= Beginning of Section =
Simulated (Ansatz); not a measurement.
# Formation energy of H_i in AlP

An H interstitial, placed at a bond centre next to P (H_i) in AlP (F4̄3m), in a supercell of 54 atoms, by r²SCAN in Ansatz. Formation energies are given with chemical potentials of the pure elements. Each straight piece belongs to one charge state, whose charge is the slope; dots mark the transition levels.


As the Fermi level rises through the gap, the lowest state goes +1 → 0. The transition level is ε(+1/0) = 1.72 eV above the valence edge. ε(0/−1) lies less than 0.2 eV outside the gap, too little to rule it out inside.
= End of Section =

→ Task item: Nothing should be dropped: transcribe all the material exactly.

→ Response area:
Simulated (Ansatz); not a measurement.
# Formation energy of H_i in AlP

An H interstitial, placed at a bond centre next to P (H_i) in AlP (F4̄3m), in a supercell of 54 atoms, by r²SCAN in Ansatz. Formation energies are given with chemical potentials of the pure elements. Each straight piece belongs to one charge state, whose charge is the slope; dots mark the transition levels.


As the Fermi level rises through the gap, the lowest state goes +1 → 0. The transition level is ε(+1/0) = 1.72 eV above the valence edge. ε(0/−1) lies less than 0.2 eV outside the gap, too little to rule it out inside.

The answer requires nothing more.